REQUIREMENT:
Set down exactly the first line of the entries and every line after it, through the line with "Optical modes are".

GIVEN INFORMATION:
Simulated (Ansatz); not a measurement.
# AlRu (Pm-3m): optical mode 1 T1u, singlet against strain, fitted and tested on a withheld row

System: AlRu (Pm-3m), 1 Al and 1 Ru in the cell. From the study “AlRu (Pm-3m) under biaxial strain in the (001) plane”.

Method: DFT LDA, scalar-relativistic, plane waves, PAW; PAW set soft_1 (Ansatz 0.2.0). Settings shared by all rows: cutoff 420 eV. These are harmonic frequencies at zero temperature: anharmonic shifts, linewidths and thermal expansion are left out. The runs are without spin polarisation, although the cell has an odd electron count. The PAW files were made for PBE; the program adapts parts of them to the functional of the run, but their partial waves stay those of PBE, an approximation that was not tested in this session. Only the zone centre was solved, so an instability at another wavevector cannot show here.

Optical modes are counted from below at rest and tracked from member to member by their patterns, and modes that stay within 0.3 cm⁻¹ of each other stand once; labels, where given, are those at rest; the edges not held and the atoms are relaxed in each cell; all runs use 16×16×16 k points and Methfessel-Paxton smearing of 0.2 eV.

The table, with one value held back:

EXERCISE ANSWER:
Simulated (Ansatz); not a measurement.
# AlRu (Pm-3m): optical mode 1 T1u, singlet against strain, fitted and tested on a withheld row

System: AlRu (Pm-3m), 1 Al and 1 Ru in the cell. From the study “AlRu (Pm-3m) under biaxial strain in the (001) plane”.

Method: DFT LDA, scalar-relativistic, plane waves, PAW; PAW set soft_1 (Ansatz 0.2.0). Settings shared by all rows: cutoff 420 eV. These are harmonic frequencies at zero temperature: anharmonic shifts, linewidths and thermal expansion are left out. The runs are without spin polarisation, although the cell has an odd electron count. The PAW files were made for PBE; the program adapts parts of them to the functional of the run, but their partial waves stay those of PBE, an approximation that was not tested in this session. Only the zone centre was solved, so an instability at another wavevector cannot show here.

Optical modes are counted from below at rest and tracked from member to member by their patterns, and modes that stay within 0.3 cm⁻¹ of each other stand once; labels, where given, are those at rest; the edges not held and the atoms are relaxed in each cell; all runs use 16×16×16 k points and Methfessel-Paxton smearing of 0.2 eV.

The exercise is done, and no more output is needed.